> _Exercise_
Output every record below precisely as it is written.

#### Data for analysis
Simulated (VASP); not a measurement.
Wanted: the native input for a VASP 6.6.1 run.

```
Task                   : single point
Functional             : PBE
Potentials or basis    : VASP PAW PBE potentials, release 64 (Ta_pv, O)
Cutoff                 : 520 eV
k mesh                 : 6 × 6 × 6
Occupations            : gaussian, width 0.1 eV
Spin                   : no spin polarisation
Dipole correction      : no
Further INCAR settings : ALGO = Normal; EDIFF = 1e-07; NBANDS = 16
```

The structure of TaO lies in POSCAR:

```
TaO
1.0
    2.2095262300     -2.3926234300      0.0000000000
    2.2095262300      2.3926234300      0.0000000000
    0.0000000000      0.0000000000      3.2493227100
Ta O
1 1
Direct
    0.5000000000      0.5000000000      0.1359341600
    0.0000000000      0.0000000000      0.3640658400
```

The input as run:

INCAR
########

> _Written reply_
Simulated (VASP); not a measurement.
Wanted: the native input for a VASP 6.6.1 run.

```
Task                   : single point
Functional             : PBE
Potentials or basis    : VASP PAW PBE potentials, release 64 (Ta_pv, O)
Cutoff                 : 520 eV
k mesh                 : 6 × 6 × 6
Occupations            : gaussian, width 0.1 eV
Spin                   : no spin polarisation
Dipole correction      : no
Further INCAR settings : ALGO = Normal; EDIFF = 1e-07; NBANDS = 16
```

The structure of TaO lies in POSCAR:

```
TaO
1.0
    2.2095262300     -2.3926234300      0.0000000000
    2.2095262300      2.3926234300      0.0000000000
    0.0000000000      0.0000000000      3.2493227100
Ta O
1 1
Direct
    0.5000000000      0.5000000000      0.1359341600
    0.0000000000      0.0000000000      0.3640658400
```

The input as run:

INCAR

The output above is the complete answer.